Exercise: Return the data below exactly, stopping after the line with "Answer: Electrophilic (positive): Al1".

== Segment start ==

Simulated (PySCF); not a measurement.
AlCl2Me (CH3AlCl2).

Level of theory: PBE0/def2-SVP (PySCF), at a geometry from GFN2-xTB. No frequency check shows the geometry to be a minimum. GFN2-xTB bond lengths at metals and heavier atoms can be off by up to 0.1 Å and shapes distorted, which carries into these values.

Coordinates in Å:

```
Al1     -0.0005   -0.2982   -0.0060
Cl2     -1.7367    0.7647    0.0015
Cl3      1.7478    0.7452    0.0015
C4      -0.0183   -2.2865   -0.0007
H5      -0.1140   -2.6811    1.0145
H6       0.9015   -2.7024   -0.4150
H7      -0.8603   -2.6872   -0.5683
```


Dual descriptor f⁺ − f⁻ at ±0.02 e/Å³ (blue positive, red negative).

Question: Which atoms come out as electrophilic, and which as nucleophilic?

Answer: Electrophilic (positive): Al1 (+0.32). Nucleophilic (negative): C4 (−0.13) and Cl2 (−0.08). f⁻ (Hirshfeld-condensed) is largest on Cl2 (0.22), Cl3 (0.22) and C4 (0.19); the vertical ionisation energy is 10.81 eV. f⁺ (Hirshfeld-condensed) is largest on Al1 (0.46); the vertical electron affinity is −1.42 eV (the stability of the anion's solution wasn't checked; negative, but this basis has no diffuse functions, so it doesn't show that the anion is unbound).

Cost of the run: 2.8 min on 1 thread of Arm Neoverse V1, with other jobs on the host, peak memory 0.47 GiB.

== Segment end ==

Problem solution:
Simulated (PySCF); not a measurement.
AlCl2Me (CH3AlCl2).

Level of theory: PBE0/def2-SVP (PySCF), at a geometry from GFN2-xTB. No frequency check shows the geometry to be a minimum. GFN2-xTB bond lengths at metals and heavier atoms can be off by up to 0.1 Å and shapes distorted, which carries into these values.

Coordinates in Å:

```
Al1     -0.0005   -0.2982   -0.0060
Cl2     -1.7367    0.7647    0.0015
Cl3      1.7478    0.7452    0.0015
C4      -0.0183   -2.2865   -0.0007
H5      -0.1140   -2.6811    1.0145
H6       0.9015   -2.7024   -0.4150
H7      -0.8603   -2.6872   -0.5683
```


Dual descriptor f⁺ − f⁻ at ±0.02 e/Å³ (blue positive, red negative).

Question: Which atoms come out as electrophilic, and which as nucleophilic?

Answer: Electrophilic (positive): Al1 (+0.32). Nucleophilic (negative): C4 (−0.13) and Cl2 (−0.08). f⁻ (Hirshfeld-condensed) is largest on Cl2 (0.22), Cl3 (0.22) and C4 (0.19); the vertical ionisation energy is 10.81 eV. f⁺ (Hirshfeld-condensed) is largest on Al1 (0.46); the vertical electron affinity is −1.42 eV (the stability of the anion's solution wasn't checked; negative, but this basis has no diffuse functions, so it doesn't show that the anion is unbound).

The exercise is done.